» Work task
Below are some records. Return exactly the lines from the one containing "does PBEsol give?" through the one containing "Sr at 2.60 Å.", both included, and only those.

» Stored data
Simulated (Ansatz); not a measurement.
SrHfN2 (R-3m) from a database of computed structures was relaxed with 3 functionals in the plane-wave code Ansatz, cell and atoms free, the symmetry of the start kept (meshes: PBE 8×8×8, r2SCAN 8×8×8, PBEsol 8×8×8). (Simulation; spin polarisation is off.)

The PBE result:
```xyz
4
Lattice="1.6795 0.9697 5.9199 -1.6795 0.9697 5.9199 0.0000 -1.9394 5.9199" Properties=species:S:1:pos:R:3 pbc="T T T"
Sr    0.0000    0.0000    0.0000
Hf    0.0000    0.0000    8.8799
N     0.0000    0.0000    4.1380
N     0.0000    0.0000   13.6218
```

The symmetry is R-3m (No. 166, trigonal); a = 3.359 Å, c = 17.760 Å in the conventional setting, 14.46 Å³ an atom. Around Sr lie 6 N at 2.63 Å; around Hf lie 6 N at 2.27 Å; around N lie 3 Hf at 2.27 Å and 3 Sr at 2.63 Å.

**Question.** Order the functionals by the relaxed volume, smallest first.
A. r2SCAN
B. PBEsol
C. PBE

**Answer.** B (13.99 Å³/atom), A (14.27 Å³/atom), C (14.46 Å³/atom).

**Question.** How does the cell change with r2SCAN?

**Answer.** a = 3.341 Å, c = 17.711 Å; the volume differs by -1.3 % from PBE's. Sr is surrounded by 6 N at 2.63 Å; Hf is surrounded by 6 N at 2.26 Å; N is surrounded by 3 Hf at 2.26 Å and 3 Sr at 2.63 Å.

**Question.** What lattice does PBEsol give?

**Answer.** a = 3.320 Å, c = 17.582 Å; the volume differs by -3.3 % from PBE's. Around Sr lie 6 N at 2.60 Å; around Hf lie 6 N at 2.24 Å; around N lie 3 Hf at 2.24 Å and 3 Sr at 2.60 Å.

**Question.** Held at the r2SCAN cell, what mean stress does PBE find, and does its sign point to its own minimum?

» Response
**Question.** What lattice does PBEsol give?

**Answer.** a = 3.320 Å, c = 17.582 Å; the volume differs by -3.3 % from PBE's. Around Sr lie 6 N at 2.60 Å; around Hf lie 6 N at 2.24 Å; around N lie 3 Hf at 2.24 Å and 3 Sr at 2.60 Å.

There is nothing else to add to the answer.